### STUDY MATERIAL
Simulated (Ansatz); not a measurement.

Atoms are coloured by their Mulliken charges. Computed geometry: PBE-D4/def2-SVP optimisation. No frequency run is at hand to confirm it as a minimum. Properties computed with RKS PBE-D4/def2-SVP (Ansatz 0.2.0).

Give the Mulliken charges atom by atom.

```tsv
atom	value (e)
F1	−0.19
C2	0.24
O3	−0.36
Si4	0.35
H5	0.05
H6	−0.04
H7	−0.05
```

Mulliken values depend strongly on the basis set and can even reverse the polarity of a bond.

### WORK ORDER
Return only the lines above that run from the opening line through the line containing "Atoms are coloured", exactly as written.

### YOUR RESPONSE
Simulated (Ansatz); not a measurement.

Atoms are coloured by their Mulliken charges. Computed geometry: PBE-D4/def2-SVP optimisation. No frequency run is at hand to confirm it as a minimum. Properties computed with RKS PBE-D4/def2-SVP (Ansatz 0.2.0).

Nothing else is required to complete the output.